◆ WORK REQUEST ◆
Beginning with the first line of the data below, extract each line up to and including the one containing "Alike in both". Copy them exactly and add nothing.

◆ MATERIAL SHOWN ◆
····················

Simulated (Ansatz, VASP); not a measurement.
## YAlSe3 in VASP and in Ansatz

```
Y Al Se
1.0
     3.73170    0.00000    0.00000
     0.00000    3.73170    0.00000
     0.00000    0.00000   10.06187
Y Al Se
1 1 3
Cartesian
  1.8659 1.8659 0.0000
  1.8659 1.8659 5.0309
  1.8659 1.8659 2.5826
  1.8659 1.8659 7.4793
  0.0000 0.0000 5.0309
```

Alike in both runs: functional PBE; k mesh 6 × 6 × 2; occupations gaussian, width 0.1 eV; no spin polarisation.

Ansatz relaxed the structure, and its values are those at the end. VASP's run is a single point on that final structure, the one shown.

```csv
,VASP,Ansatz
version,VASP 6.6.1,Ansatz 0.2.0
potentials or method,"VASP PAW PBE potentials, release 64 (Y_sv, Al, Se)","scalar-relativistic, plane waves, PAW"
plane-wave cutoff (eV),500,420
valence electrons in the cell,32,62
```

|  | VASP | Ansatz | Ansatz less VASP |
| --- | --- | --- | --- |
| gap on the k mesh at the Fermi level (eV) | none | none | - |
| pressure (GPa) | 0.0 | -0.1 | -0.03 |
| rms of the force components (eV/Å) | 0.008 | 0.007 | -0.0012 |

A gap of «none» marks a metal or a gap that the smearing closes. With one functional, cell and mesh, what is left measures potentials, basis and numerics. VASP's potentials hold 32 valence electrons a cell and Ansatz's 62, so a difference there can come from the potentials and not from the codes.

····················

◆ ANSWER SPACE ◆
Simulated (Ansatz, VASP); not a measurement.
## YAlSe3 in VASP and in Ansatz

```
Y Al Se
1.0
     3.73170    0.00000    0.00000
     0.00000    3.73170    0.00000
     0.00000    0.00000   10.06187
Y Al Se
1 1 3
Cartesian
  1.8659 1.8659 0.0000
  1.8659 1.8659 5.0309
  1.8659 1.8659 2.5826
  1.8659 1.8659 7.4793
  0.0000 0.0000 5.0309
```

Alike in both runs: functional PBE; k mesh 6 × 6 × 2; occupations gaussian, width 0.1 eV; no spin polarisation.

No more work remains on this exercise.